──────────────────────────────
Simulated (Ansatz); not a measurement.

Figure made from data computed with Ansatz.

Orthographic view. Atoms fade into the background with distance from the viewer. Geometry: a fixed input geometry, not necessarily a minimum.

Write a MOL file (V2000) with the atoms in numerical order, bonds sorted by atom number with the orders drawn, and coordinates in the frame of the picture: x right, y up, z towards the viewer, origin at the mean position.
──────────────────────────────

A faithful, word-for-word transcription of the data above is required.

*TASK RESPONSE*.
Simulated (Ansatz); not a measurement.

Figure made from data computed with Ansatz.

Orthographic view. Atoms fade into the background with distance from the viewer. Geometry: a fixed input geometry, not necessarily a minimum.

Write a MOL file (V2000) with the atoms in numerical order, bonds sorted by atom number with the orders drawn, and coordinates in the frame of the picture: x right, y up, z towards the viewer, origin at the mean position.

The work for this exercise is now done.